--
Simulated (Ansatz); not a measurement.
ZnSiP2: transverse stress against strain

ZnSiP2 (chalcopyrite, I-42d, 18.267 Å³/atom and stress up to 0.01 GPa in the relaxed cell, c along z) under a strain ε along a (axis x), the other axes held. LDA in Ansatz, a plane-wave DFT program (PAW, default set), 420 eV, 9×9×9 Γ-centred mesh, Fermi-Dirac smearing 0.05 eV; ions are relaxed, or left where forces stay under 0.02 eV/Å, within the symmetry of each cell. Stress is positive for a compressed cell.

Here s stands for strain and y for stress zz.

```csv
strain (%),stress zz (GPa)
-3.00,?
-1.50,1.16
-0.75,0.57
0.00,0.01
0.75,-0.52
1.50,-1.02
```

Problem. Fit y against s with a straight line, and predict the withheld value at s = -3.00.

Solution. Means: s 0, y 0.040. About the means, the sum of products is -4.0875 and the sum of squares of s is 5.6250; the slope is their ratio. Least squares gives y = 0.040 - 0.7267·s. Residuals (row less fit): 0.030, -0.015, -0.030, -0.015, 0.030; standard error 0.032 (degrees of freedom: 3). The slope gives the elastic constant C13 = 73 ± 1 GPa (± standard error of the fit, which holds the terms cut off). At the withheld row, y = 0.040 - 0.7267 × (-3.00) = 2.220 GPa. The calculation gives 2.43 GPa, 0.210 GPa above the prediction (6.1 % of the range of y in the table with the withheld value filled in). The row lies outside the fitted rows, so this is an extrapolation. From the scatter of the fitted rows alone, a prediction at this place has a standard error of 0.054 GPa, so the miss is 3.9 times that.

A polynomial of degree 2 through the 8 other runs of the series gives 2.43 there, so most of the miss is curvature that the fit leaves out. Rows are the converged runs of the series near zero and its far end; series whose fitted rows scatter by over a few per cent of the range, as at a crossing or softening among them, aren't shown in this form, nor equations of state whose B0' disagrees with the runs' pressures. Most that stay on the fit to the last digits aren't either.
--

Please transcribe the data exactly from its first line. End with the line that contains "Problem. Fit y".

Simulated (Ansatz); not a measurement.
ZnSiP2: transverse stress against strain

ZnSiP2 (chalcopyrite, I-42d, 18.267 Å³/atom and stress up to 0.01 GPa in the relaxed cell, c along z) under a strain ε along a (axis x), the other axes held. LDA in Ansatz, a plane-wave DFT program (PAW, default set), 420 eV, 9×9×9 Γ-centred mesh, Fermi-Dirac smearing 0.05 eV; ions are relaxed, or left where forces stay under 0.02 eV/Å, within the symmetry of each cell. Stress is positive for a compressed cell.

Here s stands for strain and y for stress zz.

```csv
strain (%),stress zz (GPa)
-3.00,?
-1.50,1.16
-0.75,0.57
0.00,0.01
0.75,-0.52
1.50,-1.02
```

Problem. Fit y against s with a straight line, and predict the withheld value at s = -3.00.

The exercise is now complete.